Required action: Here is a listing. Reproduce it exactly.

(Beginning of Dataset extract)
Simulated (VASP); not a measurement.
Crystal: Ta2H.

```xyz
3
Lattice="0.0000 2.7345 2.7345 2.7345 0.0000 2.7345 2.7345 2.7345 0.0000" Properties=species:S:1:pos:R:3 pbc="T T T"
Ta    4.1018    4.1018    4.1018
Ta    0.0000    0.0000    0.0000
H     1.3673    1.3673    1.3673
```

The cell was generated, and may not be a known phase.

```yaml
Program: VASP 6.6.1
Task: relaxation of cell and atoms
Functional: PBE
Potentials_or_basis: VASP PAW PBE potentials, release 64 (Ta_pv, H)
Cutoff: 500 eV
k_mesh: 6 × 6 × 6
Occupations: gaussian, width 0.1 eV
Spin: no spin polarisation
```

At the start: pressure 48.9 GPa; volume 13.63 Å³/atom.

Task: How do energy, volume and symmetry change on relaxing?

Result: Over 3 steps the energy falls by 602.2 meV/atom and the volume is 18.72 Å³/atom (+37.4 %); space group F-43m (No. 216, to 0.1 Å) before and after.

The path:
(End of Dataset extract)

Exercise answer:
Simulated (VASP); not a measurement.
Crystal: Ta2H.

```xyz
3
Lattice="0.0000 2.7345 2.7345 2.7345 0.0000 2.7345 2.7345 2.7345 0.0000" Properties=species:S:1:pos:R:3 pbc="T T T"
Ta    4.1018    4.1018    4.1018
Ta    0.0000    0.0000    0.0000
H     1.3673    1.3673    1.3673
```

The cell was generated, and may not be a known phase.

```yaml
Program: VASP 6.6.1
Task: relaxation of cell and atoms
Functional: PBE
Potentials_or_basis: VASP PAW PBE potentials, release 64 (Ta_pv, H)
Cutoff: 500 eV
k_mesh: 6 × 6 × 6
Occupations: gaussian, width 0.1 eV
Spin: no spin polarisation
```

At the start: pressure 48.9 GPa; volume 13.63 Å³/atom.

Task: How do energy, volume and symmetry change on relaxing?

Result: Over 3 steps the energy falls by 602.2 meV/atom and the volume is 18.72 Å³/atom (+37.4 %); space group F-43m (No. 216, to 0.1 Å) before and after.

The path:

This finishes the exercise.